• _Brief_
Where the line containing "### Step 7." appears, end your copy; everything from the first line of the records below up to and including it must be reproduced exactly.

• _Entries supplied_
========================

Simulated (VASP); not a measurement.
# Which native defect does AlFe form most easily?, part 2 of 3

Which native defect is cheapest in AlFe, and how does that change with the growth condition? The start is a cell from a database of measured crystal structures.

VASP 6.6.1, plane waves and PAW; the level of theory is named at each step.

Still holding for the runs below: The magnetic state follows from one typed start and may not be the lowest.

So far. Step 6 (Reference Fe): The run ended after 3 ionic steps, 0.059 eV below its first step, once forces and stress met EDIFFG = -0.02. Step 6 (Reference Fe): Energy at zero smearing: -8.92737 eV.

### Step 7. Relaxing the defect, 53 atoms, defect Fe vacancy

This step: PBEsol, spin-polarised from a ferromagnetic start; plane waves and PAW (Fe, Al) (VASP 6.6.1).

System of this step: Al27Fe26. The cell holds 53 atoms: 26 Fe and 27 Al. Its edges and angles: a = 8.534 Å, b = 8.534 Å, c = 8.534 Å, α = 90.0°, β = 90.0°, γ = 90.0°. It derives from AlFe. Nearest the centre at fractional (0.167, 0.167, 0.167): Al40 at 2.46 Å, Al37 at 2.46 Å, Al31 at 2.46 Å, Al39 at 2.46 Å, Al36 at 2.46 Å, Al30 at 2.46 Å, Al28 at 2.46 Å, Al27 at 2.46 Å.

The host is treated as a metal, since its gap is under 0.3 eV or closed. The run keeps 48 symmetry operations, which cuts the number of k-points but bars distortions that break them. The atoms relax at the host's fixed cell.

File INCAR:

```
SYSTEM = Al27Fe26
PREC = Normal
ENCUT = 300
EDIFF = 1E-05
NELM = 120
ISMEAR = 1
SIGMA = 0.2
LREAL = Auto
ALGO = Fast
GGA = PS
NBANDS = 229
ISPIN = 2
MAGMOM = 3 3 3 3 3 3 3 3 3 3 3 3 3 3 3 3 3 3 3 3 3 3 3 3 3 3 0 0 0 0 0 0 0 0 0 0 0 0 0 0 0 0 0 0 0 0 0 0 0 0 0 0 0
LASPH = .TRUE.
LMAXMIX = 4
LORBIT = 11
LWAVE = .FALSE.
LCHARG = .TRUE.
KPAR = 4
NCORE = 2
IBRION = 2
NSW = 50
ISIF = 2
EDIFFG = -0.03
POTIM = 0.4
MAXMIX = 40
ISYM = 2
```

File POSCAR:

========================

• _Answer area_
Simulated (VASP); not a measurement.
# Which native defect does AlFe form most easily?, part 2 of 3

Which native defect is cheapest in AlFe, and how does that change with the growth condition? The start is a cell from a database of measured crystal structures.

VASP 6.6.1, plane waves and PAW; the level of theory is named at each step.

Still holding for the runs below: The magnetic state follows from one typed start and may not be the lowest.

So far. Step 6 (Reference Fe): The run ended after 3 ionic steps, 0.059 eV below its first step, once forces and stress met EDIFFG = -0.02. Step 6 (Reference Fe): Energy at zero smearing: -8.92737 eV.

### Step 7. Relaxing the defect, 53 atoms, defect Fe vacancy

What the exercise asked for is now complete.